===

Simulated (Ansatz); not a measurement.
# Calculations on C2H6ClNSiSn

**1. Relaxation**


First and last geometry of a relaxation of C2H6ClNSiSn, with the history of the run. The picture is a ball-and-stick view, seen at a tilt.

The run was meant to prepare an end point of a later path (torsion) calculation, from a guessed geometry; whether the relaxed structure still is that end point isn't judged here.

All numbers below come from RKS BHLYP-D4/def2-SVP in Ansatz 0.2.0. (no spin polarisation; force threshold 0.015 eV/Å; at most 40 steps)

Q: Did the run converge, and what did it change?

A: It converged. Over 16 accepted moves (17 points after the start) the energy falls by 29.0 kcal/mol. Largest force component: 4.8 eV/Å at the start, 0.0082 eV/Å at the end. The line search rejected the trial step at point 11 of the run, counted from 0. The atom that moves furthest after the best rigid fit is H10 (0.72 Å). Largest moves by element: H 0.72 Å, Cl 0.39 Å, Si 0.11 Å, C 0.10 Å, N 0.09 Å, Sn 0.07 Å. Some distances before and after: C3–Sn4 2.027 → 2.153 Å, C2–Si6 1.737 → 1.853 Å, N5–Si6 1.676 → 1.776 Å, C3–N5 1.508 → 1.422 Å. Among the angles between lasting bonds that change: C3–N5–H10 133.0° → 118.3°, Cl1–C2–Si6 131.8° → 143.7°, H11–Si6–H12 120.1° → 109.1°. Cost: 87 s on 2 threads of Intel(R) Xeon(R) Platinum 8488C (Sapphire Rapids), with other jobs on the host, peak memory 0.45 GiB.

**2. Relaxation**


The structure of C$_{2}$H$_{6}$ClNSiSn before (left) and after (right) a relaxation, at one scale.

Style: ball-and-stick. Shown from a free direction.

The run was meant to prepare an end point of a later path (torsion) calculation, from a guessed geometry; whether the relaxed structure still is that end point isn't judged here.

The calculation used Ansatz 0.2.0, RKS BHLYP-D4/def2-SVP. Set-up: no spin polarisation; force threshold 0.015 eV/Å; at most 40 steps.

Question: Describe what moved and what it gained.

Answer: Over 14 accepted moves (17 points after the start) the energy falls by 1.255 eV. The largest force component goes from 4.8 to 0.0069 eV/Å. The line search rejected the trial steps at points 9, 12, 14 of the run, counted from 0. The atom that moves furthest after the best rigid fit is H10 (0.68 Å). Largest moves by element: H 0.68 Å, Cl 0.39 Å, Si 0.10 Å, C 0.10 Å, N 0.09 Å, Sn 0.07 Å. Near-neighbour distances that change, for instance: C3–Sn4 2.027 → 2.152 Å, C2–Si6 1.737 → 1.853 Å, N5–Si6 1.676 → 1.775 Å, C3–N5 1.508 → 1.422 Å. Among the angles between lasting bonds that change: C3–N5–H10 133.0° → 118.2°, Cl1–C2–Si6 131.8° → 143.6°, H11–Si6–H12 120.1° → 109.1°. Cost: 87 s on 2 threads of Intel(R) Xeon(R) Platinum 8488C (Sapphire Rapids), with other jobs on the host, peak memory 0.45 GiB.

===

■ **WORK ITEM**: Copy out precisely the lines from the line with "All numbers below" to the line with "Q: Did the run" in the material above, including those two lines and omitting all the rest.

■ **YOUR RESPONSE**:
All numbers below come from RKS BHLYP-D4/def2-SVP in Ansatz 0.2.0. (no spin polarisation; force threshold 0.015 eV/Å; at most 40 steps)

Q: Did the run converge, and what did it change?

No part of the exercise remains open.